═══ STORED DATA ═══

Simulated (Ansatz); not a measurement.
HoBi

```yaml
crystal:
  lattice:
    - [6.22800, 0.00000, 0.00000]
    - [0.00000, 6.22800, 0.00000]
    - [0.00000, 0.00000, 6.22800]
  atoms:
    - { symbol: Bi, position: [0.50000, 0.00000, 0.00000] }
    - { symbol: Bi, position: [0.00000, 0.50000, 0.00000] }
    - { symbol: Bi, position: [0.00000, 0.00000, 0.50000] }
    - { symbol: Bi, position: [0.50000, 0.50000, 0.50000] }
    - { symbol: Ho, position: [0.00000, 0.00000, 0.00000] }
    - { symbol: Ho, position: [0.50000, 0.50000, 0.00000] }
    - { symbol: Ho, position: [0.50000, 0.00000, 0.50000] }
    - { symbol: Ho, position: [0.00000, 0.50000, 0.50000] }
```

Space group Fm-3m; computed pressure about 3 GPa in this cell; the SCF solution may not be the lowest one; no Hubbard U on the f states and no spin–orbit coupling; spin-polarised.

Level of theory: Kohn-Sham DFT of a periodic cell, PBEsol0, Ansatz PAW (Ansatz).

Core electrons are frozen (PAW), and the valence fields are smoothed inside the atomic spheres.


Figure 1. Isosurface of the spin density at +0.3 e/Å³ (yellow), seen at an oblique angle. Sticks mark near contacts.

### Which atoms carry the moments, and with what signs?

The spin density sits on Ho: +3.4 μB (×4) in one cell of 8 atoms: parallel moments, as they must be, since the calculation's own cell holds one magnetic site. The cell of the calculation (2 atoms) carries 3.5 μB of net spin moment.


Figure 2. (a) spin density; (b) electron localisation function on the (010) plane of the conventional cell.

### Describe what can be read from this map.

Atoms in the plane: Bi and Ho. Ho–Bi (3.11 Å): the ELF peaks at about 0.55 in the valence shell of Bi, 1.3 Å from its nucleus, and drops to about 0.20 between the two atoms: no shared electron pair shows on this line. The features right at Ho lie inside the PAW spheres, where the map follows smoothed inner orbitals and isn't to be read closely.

═══

▸ **ASSIGNED TASK**
Retype exactly the lines from the start of the entries through the one with "### Which atoms"; include both ends.

▸ **TASK RESPONSE**
Simulated (Ansatz); not a measurement.
HoBi

```yaml
crystal:
  lattice:
    - [6.22800, 0.00000, 0.00000]
    - [0.00000, 6.22800, 0.00000]
    - [0.00000, 0.00000, 6.22800]
  atoms:
    - { symbol: Bi, position: [0.50000, 0.00000, 0.00000] }
    - { symbol: Bi, position: [0.00000, 0.50000, 0.00000] }
    - { symbol: Bi, position: [0.00000, 0.00000, 0.50000] }
    - { symbol: Bi, position: [0.50000, 0.50000, 0.50000] }
    - { symbol: Ho, position: [0.00000, 0.00000, 0.00000] }
    - { symbol: Ho, position: [0.50000, 0.50000, 0.00000] }
    - { symbol: Ho, position: [0.50000, 0.00000, 0.50000] }
    - { symbol: Ho, position: [0.00000, 0.50000, 0.50000] }
```

Space group Fm-3m; computed pressure about 3 GPa in this cell; the SCF solution may not be the lowest one; no Hubbard U on the f states and no spin–orbit coupling; spin-polarised.

Level of theory: Kohn-Sham DFT of a periodic cell, PBEsol0, Ansatz PAW (Ansatz).

Core electrons are frozen (PAW), and the valence fields are smoothed inside the atomic spheres.


Figure 1. Isosurface of the spin density at +0.3 e/Å³ (yellow), seen at an oblique angle. Sticks mark near contacts.

### Which atoms carry the moments, and with what signs?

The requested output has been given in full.